Your answer should be a faithful copy of the entire listing.

START Data to examine

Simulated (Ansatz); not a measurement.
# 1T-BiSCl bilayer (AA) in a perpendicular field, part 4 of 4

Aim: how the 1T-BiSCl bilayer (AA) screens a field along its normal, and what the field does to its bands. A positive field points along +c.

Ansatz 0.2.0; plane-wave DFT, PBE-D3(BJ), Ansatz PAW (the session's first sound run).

END Data to examine

§ Answer section
Simulated (Ansatz); not a measurement.
# 1T-BiSCl bilayer (AA) in a perpendicular field, part 4 of 4

Aim: how the 1T-BiSCl bilayer (AA) screens a field along its normal, and what the field does to its bands. A positive field points along +c.

Ansatz 0.2.0; plane-wave DFT, PBE-D3(BJ), Ansatz PAW (the session's first sound run).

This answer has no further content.